## [DATASET ENTRIES]
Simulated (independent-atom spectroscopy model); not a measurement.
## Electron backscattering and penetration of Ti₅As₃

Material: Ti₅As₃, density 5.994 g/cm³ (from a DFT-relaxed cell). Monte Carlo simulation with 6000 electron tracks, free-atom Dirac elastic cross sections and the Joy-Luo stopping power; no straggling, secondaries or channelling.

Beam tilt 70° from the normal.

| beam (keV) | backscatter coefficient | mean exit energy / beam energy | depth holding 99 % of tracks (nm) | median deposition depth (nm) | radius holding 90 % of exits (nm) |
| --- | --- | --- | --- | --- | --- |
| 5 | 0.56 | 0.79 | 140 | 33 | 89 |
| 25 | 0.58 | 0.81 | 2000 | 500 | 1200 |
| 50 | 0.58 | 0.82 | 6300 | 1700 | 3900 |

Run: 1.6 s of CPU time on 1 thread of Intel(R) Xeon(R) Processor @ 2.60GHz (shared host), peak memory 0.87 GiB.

## [WORK INSTRUCTION]
Set down, exactly as they stand above, the lines starting with the line with "140 | 33 | 89 |" and going on through the line with "1700 | 3900 |", and no others.

## [PROBLEM SOLUTION]
| 5 | 0.56 | 0.79 | 140 | 33 | 89 |
| 25 | 0.58 | 0.81 | 2000 | 500 | 1200 |
| 50 | 0.58 | 0.82 | 6300 | 1700 | 3900 |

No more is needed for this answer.